Given data =
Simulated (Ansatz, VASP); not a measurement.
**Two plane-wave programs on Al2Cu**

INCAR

Assignment = Each record is to be restated word for word.

Result =
Simulated (Ansatz, VASP); not a measurement.
**Two plane-wave programs on Al2Cu**

INCAR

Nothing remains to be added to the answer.